Extracted material:
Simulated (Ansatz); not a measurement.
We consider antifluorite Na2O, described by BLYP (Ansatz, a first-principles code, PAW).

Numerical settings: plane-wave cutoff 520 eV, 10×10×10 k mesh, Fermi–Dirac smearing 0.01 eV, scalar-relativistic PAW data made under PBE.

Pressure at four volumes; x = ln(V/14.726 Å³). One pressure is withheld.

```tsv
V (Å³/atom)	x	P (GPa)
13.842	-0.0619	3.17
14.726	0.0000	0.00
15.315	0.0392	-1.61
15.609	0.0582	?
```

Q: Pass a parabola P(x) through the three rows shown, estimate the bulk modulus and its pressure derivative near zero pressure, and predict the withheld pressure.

Work order: Give again, exactly as written, the lines running from the first line of the data above through the line that contains "Numerical settings: plane-wave".

Solution:
Simulated (Ansatz); not a measurement.
We consider antifluorite Na2O, described by BLYP (Ansatz, a first-principles code, PAW).

Numerical settings: plane-wave cutoff 520 eV, 10×10×10 k mesh, Fermi–Dirac smearing 0.01 eV, scalar-relativistic PAW data made under PBE.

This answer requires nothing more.